#### [EXCERPTED DATA]
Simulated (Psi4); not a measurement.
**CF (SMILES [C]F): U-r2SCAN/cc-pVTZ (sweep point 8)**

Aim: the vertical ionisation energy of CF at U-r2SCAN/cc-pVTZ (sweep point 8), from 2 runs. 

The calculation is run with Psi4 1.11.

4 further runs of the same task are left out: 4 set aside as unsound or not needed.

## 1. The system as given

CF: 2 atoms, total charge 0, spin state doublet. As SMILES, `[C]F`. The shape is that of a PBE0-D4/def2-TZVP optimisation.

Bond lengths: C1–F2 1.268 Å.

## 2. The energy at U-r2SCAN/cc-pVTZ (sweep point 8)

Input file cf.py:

#### [REQUIRED ACTION]
Return the material in its entirety, word for word.

#### [TASK ANSWER]
Simulated (Psi4); not a measurement.
**CF (SMILES [C]F): U-r2SCAN/cc-pVTZ (sweep point 8)**

Aim: the vertical ionisation energy of CF at U-r2SCAN/cc-pVTZ (sweep point 8), from 2 runs. 

The calculation is run with Psi4 1.11.

4 further runs of the same task are left out: 4 set aside as unsound or not needed.

## 1. The system as given

CF: 2 atoms, total charge 0, spin state doublet. As SMILES, `[C]F`. The shape is that of a PBE0-D4/def2-TZVP optimisation.

Bond lengths: C1–F2 1.268 Å.

## 2. The energy at U-r2SCAN/cc-pVTZ (sweep point 8)

Input file cf.py:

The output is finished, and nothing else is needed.